>>>

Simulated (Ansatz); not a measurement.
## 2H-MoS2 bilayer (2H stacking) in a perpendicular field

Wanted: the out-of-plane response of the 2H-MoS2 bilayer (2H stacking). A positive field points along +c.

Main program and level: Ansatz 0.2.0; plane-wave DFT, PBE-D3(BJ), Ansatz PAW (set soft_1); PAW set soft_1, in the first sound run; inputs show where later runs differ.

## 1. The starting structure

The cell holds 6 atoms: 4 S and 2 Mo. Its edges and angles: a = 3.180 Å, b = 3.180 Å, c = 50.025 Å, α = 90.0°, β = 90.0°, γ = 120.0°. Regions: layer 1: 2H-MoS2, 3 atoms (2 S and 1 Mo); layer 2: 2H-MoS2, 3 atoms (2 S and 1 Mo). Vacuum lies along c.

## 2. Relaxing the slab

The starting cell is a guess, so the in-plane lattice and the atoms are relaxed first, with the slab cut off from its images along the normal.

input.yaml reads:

<<<

> [WORK TASK]: Transcribe the records from their first line. Stop after the line with "## 1. The starting structure", including it.

> [PROBLEM SOLUTION]:
Simulated (Ansatz); not a measurement.
## 2H-MoS2 bilayer (2H stacking) in a perpendicular field

Wanted: the out-of-plane response of the 2H-MoS2 bilayer (2H stacking). A positive field points along +c.

Main program and level: Ansatz 0.2.0; plane-wave DFT, PBE-D3(BJ), Ansatz PAW (set soft_1); PAW set soft_1, in the first sound run; inputs show where later runs differ.

## 1. The starting structure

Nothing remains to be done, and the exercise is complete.